▸ **WORK ITEM**
What is wanted is an exact copy of the lines from the top of the listing through the line containing "Program: VASP 6.6.1.".

▸ **PROVIDED INFORMATION**
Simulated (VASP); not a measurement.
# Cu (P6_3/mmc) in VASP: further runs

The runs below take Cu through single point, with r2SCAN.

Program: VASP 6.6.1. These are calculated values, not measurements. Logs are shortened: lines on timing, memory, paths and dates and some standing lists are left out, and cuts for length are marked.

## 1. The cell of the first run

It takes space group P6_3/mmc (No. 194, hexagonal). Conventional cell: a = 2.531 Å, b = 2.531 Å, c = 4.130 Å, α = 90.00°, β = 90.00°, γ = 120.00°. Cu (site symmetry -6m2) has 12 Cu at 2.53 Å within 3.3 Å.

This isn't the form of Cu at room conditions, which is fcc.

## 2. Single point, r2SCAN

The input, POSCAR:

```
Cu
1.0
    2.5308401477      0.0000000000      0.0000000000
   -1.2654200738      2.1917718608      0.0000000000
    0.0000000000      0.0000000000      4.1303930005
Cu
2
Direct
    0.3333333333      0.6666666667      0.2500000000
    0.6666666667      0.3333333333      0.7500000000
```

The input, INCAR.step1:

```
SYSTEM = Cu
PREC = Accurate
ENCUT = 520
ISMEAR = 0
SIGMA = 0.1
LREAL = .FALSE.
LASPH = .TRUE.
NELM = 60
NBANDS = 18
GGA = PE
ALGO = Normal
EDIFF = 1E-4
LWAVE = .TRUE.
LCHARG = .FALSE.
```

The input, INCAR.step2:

▸ **EXERCISE RESULT**
Simulated (VASP); not a measurement.
# Cu (P6_3/mmc) in VASP: further runs

The runs below take Cu through single point, with r2SCAN.

Program: VASP 6.6.1. These are calculated values, not measurements. Logs are shortened: lines on timing, memory, paths and dates and some standing lists are left out, and cuts for length are marked.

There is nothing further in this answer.